Content starts
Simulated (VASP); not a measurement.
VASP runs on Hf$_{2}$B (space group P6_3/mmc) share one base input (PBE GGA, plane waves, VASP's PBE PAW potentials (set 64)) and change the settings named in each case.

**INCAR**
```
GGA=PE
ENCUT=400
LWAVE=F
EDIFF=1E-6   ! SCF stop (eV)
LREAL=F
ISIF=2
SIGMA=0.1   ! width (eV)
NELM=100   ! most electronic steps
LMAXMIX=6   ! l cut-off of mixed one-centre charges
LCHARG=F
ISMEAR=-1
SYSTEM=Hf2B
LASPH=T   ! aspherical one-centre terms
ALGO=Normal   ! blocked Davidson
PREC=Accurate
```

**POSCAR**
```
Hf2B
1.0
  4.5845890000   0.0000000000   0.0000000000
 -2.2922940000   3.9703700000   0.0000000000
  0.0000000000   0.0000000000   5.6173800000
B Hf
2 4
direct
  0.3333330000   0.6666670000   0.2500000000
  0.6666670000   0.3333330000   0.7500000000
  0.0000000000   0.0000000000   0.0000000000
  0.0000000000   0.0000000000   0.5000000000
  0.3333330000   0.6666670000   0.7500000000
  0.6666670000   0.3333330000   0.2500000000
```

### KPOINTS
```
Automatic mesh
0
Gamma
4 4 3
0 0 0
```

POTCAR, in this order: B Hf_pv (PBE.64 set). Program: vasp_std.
Content ends

> _Activity_
Give the records again, complete and exact.

> _Task response_
Simulated (VASP); not a measurement.
VASP runs on Hf$_{2}$B (space group P6_3/mmc) share one base input (PBE GGA, plane waves, VASP's PBE PAW potentials (set 64)) and change the settings named in each case.

**INCAR**
```
GGA=PE
ENCUT=400
LWAVE=F
EDIFF=1E-6   ! SCF stop (eV)
LREAL=F
ISIF=2
SIGMA=0.1   ! width (eV)
NELM=100   ! most electronic steps
LMAXMIX=6   ! l cut-off of mixed one-centre charges
LCHARG=F
ISMEAR=-1
SYSTEM=Hf2B
LASPH=T   ! aspherical one-centre terms
ALGO=Normal   ! blocked Davidson
PREC=Accurate
```

**POSCAR**
```
Hf2B
1.0
  4.5845890000   0.0000000000   0.0000000000
 -2.2922940000   3.9703700000   0.0000000000
  0.0000000000   0.0000000000   5.6173800000
B Hf
2 4
direct
  0.3333330000   0.6666670000   0.2500000000
  0.6666670000   0.3333330000   0.7500000000
  0.0000000000   0.0000000000   0.0000000000
  0.0000000000   0.0000000000   0.5000000000
  0.3333330000   0.6666670000   0.7500000000
  0.6666670000   0.3333330000   0.2500000000
```

### KPOINTS
```
Automatic mesh
0
Gamma
4 4 3
0 0 0
```

POTCAR, in this order: B Hf_pv (PBE.64 set). Program: vasp_std.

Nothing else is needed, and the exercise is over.